- _Task item_
Write out exactly what each line says, starting with the first line below and ending on the one with "Which of these states is lowest in energy?".

+++

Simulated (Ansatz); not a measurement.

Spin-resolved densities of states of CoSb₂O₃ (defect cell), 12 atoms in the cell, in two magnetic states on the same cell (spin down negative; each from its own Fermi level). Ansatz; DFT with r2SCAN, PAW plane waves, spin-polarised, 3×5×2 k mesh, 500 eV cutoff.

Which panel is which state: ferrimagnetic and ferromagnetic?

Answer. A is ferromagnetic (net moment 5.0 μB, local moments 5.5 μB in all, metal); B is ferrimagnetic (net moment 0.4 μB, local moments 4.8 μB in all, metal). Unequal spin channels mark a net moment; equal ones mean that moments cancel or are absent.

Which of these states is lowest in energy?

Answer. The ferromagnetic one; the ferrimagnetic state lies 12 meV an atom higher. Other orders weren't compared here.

+++

- _Exercise answer_
Simulated (Ansatz); not a measurement.

Spin-resolved densities of states of CoSb₂O₃ (defect cell), 12 atoms in the cell, in two magnetic states on the same cell (spin down negative; each from its own Fermi level). Ansatz; DFT with r2SCAN, PAW plane waves, spin-polarised, 3×5×2 k mesh, 500 eV cutoff.

Which panel is which state: ferrimagnetic and ferromagnetic?

Answer. A is ferromagnetic (net moment 5.0 μB, local moments 5.5 μB in all, metal); B is ferrimagnetic (net moment 0.4 μB, local moments 4.8 μB in all, metal). Unequal spin channels mark a net moment; equal ones mean that moments cancel or are absent.

Which of these states is lowest in energy?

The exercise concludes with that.